§ Listed entries:
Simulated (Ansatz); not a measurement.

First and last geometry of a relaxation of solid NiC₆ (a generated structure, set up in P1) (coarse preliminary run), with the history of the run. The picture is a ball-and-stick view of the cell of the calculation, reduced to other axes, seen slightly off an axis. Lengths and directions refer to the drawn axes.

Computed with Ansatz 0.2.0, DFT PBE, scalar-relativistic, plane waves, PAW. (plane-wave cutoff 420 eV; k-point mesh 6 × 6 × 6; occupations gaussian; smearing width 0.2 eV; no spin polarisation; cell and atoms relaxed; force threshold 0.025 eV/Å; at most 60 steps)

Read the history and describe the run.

§ Action item:
Output only the lines from the top of the entries through the one holding "First and last", copied exactly.

§ Answer section:
Simulated (Ansatz); not a measurement.

First and last geometry of a relaxation of solid NiC₆ (a generated structure, set up in P1) (coarse preliminary run), with the history of the run. The picture is a ball-and-stick view of the cell of the calculation, reduced to other axes, seen slightly off an axis. Lengths and directions refer to the drawn axes.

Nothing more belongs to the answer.